GIVEN INFORMATION -

<<<<

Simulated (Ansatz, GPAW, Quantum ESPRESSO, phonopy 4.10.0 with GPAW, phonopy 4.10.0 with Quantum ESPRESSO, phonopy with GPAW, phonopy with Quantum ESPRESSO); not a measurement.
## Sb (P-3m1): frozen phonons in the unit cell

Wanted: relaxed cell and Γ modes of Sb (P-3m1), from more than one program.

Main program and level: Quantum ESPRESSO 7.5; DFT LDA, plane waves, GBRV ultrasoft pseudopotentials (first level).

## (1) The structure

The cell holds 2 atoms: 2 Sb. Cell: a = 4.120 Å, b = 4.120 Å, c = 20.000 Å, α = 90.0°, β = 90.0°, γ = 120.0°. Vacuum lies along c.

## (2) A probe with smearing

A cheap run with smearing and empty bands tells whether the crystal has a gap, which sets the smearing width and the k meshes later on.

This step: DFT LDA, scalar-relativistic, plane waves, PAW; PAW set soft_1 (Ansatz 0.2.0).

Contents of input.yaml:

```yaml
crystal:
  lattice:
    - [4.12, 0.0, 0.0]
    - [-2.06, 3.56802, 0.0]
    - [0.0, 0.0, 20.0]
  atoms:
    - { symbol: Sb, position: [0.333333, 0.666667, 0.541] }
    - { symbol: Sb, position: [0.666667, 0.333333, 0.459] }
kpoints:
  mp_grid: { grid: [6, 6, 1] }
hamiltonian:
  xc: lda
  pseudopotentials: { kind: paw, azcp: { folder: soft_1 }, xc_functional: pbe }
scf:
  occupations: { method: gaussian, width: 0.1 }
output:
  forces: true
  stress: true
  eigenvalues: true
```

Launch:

>>>>

ACTION ITEM - Recopy all of the records verbatim.

EXERCISE RESPONSE -
Simulated (Ansatz, GPAW, Quantum ESPRESSO, phonopy 4.10.0 with GPAW, phonopy 4.10.0 with Quantum ESPRESSO, phonopy with GPAW, phonopy with Quantum ESPRESSO); not a measurement.
## Sb (P-3m1): frozen phonons in the unit cell

Wanted: relaxed cell and Γ modes of Sb (P-3m1), from more than one program.

Main program and level: Quantum ESPRESSO 7.5; DFT LDA, plane waves, GBRV ultrasoft pseudopotentials (first level).

## (1) The structure

The cell holds 2 atoms: 2 Sb. Cell: a = 4.120 Å, b = 4.120 Å, c = 20.000 Å, α = 90.0°, β = 90.0°, γ = 120.0°. Vacuum lies along c.

## (2) A probe with smearing

A cheap run with smearing and empty bands tells whether the crystal has a gap, which sets the smearing width and the k meshes later on.

This step: DFT LDA, scalar-relativistic, plane waves, PAW; PAW set soft_1 (Ansatz 0.2.0).

Contents of input.yaml:

```yaml
crystal:
  lattice:
    - [4.12, 0.0, 0.0]
    - [-2.06, 3.56802, 0.0]
    - [0.0, 0.0, 20.0]
  atoms:
    - { symbol: Sb, position: [0.333333, 0.666667, 0.541] }
    - { symbol: Sb, position: [0.666667, 0.333333, 0.459] }
kpoints:
  mp_grid: { grid: [6, 6, 1] }
hamiltonian:
  xc: lda
  pseudopotentials: { kind: paw, azcp: { folder: soft_1 }, xc_functional: pbe }
scf:
  occupations: { method: gaussian, width: 0.1 }
output:
  forces: true
  stress: true
  eigenvalues: true
```

Launch:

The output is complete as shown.